Top of STUDY MATERIAL

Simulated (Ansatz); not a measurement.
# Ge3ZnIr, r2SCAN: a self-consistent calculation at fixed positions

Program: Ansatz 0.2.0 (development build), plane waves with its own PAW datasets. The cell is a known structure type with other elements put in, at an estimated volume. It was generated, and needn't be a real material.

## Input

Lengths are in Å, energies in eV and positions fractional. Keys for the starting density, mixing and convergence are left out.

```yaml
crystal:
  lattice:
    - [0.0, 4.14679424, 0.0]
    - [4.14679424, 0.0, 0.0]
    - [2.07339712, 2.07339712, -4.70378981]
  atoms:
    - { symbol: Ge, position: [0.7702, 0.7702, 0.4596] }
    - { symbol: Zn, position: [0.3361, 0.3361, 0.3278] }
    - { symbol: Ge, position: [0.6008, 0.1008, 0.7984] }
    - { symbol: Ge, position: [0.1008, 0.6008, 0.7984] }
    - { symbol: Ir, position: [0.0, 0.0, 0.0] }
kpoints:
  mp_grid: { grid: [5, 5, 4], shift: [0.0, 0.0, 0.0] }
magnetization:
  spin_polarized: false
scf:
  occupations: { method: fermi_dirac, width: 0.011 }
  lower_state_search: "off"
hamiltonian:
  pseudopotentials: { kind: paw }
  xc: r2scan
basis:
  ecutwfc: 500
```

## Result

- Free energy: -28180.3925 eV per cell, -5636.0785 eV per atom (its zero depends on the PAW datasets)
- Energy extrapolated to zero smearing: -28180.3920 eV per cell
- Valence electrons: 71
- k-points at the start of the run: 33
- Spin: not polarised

Bottom of STUDY MATERIAL

▶ [EXERCISE]
Your task is to retype the records above exactly.

▶ [SOLUTION]
Simulated (Ansatz); not a measurement.
# Ge3ZnIr, r2SCAN: a self-consistent calculation at fixed positions

Program: Ansatz 0.2.0 (development build), plane waves with its own PAW datasets. The cell is a known structure type with other elements put in, at an estimated volume. It was generated, and needn't be a real material.

## Input

Lengths are in Å, energies in eV and positions fractional. Keys for the starting density, mixing and convergence are left out.

```yaml
crystal:
  lattice:
    - [0.0, 4.14679424, 0.0]
    - [4.14679424, 0.0, 0.0]
    - [2.07339712, 2.07339712, -4.70378981]
  atoms:
    - { symbol: Ge, position: [0.7702, 0.7702, 0.4596] }
    - { symbol: Zn, position: [0.3361, 0.3361, 0.3278] }
    - { symbol: Ge, position: [0.6008, 0.1008, 0.7984] }
    - { symbol: Ge, position: [0.1008, 0.6008, 0.7984] }
    - { symbol: Ir, position: [0.0, 0.0, 0.0] }
kpoints:
  mp_grid: { grid: [5, 5, 4], shift: [0.0, 0.0, 0.0] }
magnetization:
  spin_polarized: false
scf:
  occupations: { method: fermi_dirac, width: 0.011 }
  lower_state_search: "off"
hamiltonian:
  pseudopotentials: { kind: paw }
  xc: r2scan
basis:
  ecutwfc: 500
```

## Result

- Free energy: -28180.3925 eV per cell, -5636.0785 eV per atom (its zero depends on the PAW datasets)
- Energy extrapolated to zero smearing: -28180.3920 eV per cell
- Valence electrons: 71
- k-points at the start of the run: 33
- Spin: not polarised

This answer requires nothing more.